Source data:
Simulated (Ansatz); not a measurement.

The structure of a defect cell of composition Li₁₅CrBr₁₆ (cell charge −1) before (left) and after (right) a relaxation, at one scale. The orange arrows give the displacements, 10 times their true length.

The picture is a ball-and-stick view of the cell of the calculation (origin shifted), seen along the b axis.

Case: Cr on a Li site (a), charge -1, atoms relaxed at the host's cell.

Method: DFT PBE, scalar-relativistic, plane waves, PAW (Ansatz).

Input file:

Work request: Give back the entire listing, line for line, exactly as it stands.

Exercise solution:
Simulated (Ansatz); not a measurement.

The structure of a defect cell of composition Li₁₅CrBr₁₆ (cell charge −1) before (left) and after (right) a relaxation, at one scale. The orange arrows give the displacements, 10 times their true length.

The picture is a ball-and-stick view of the cell of the calculation (origin shifted), seen along the b axis.

Case: Cr on a Li site (a), charge -1, atoms relaxed at the host's cell.

Method: DFT PBE, scalar-relativistic, plane waves, PAW (Ansatz).

Input file:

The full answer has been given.